** Given records follows **

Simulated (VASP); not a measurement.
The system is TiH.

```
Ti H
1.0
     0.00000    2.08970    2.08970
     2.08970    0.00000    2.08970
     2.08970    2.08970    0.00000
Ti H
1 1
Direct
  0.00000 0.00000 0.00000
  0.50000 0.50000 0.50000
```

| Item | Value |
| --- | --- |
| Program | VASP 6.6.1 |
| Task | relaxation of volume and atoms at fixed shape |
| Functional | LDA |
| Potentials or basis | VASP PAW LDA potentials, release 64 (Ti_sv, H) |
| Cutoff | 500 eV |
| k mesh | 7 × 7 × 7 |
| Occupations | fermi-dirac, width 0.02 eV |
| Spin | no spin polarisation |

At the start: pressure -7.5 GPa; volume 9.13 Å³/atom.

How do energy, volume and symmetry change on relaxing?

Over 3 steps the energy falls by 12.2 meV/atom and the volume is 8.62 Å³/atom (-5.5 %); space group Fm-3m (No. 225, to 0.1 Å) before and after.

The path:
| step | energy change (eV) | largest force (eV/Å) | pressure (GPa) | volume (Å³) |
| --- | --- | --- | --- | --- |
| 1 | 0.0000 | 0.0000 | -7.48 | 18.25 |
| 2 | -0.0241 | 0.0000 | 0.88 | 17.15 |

** End of Given records **

Work order
Extract exactly the leading lines of the data, stopping at and including the line with "-7.48 | 18.25 |".

Your solution
Simulated (VASP); not a measurement.
The system is TiH.

```
Ti H
1.0
     0.00000    2.08970    2.08970
     2.08970    0.00000    2.08970
     2.08970    2.08970    0.00000
Ti H
1 1
Direct
  0.00000 0.00000 0.00000
  0.50000 0.50000 0.50000
```

| Item | Value |
| --- | --- |
| Program | VASP 6.6.1 |
| Task | relaxation of volume and atoms at fixed shape |
| Functional | LDA |
| Potentials or basis | VASP PAW LDA potentials, release 64 (Ti_sv, H) |
| Cutoff | 500 eV |
| k mesh | 7 × 7 × 7 |
| Occupations | fermi-dirac, width 0.02 eV |
| Spin | no spin polarisation |

At the start: pressure -7.5 GPa; volume 9.13 Å³/atom.

How do energy, volume and symmetry change on relaxing?

Over 3 steps the energy falls by 12.2 meV/atom and the volume is 8.62 Å³/atom (-5.5 %); space group Fm-3m (No. 225, to 0.1 Å) before and after.

The path:
| step | energy change (eV) | largest force (eV/Å) | pressure (GPa) | volume (Å³) |
| --- | --- | --- | --- | --- |
| 1 | 0.0000 | 0.0000 | -7.48 | 18.25 |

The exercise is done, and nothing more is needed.